▶ [Work task]
Nothing outside the range is wanted. Repeat exactly the lines below from the one with "- Valence electrons: 90" through the one with "- k-points at the start of the run: 14".

════════

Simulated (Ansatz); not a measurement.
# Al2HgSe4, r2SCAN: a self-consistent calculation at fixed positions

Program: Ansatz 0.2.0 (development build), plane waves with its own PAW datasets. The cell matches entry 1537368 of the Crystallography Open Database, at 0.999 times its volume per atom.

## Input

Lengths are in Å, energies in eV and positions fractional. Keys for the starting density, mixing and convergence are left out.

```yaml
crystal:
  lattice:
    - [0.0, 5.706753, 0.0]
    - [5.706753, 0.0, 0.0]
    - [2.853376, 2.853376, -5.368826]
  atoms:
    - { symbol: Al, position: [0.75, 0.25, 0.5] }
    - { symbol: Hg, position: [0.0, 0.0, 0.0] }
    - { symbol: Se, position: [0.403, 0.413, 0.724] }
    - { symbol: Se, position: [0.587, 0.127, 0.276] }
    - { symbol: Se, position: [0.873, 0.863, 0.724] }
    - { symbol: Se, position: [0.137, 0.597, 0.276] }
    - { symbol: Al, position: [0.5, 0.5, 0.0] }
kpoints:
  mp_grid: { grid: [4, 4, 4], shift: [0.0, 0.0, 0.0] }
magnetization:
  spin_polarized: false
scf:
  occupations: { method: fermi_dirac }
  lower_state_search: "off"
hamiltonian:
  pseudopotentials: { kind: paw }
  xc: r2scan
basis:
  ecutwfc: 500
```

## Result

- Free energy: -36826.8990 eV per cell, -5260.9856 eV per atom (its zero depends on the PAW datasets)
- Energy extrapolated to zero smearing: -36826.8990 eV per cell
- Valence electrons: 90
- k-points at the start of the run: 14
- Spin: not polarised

════════

▶ [Result]
- Valence electrons: 90
- k-points at the start of the run: 14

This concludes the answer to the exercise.